**Work request**
Return the data below exactly, but only from the line containing "Levels at points" through the line containing "Run time: 5.8", with both of those lines included.

[Start of section]
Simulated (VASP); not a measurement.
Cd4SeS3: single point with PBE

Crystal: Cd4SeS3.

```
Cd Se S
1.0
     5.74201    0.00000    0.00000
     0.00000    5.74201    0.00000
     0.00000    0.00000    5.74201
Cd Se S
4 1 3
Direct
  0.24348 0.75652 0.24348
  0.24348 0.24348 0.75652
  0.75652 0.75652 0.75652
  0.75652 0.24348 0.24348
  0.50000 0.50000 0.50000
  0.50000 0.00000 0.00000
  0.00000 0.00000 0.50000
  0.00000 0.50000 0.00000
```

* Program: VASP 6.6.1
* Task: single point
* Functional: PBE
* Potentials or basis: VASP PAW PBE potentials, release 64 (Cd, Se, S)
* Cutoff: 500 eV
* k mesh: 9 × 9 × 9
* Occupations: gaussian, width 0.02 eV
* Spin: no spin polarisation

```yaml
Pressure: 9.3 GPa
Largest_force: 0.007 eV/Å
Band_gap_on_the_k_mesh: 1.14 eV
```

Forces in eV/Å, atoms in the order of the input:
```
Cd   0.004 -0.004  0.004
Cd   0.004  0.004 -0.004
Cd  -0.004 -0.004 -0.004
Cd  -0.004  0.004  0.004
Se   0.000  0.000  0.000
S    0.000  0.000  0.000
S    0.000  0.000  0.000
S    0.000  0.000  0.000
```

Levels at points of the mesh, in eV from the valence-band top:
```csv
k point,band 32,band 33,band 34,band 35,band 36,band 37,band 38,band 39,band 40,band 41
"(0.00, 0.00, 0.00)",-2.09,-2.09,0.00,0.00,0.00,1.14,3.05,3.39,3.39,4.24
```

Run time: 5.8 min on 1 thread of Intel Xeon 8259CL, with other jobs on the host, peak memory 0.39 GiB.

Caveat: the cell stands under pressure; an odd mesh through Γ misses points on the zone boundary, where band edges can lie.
[End of section]

**Worked solution**
Levels at points of the mesh, in eV from the valence-band top:
```csv
k point,band 32,band 33,band 34,band 35,band 36,band 37,band 38,band 39,band 40,band 41
"(0.00, 0.00, 0.00)",-2.09,-2.09,0.00,0.00,0.00,1.14,3.05,3.39,3.39,4.24
```

Run time: 5.8 min on 1 thread of Intel Xeon 8259CL, with other jobs on the host, peak memory 0.39 GiB.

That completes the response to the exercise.